STORED DATA:
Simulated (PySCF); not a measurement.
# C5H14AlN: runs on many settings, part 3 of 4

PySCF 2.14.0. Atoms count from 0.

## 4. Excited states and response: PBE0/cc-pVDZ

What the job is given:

EXERCISE: Could you retype all of the entries exactly, leaving none out?

TASK RESULT:
Simulated (PySCF); not a measurement.
# C5H14AlN: runs on many settings, part 3 of 4

PySCF 2.14.0. Atoms count from 0.

## 4. Excited states and response: PBE0/cc-pVDZ

What the job is given:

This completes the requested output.